Work request: Repeat the listing that follows exactly, please.

*** Opening of Source information ***

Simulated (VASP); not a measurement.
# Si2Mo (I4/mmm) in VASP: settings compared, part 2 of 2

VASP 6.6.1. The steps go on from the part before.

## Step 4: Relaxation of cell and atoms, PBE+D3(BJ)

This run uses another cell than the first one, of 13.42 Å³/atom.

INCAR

*** Close of Source information ***

Your response:
Simulated (VASP); not a measurement.
# Si2Mo (I4/mmm) in VASP: settings compared, part 2 of 2

VASP 6.6.1. The steps go on from the part before.

## Step 4: Relaxation of cell and atoms, PBE+D3(BJ)

This run uses another cell than the first one, of 13.42 Å³/atom.

INCAR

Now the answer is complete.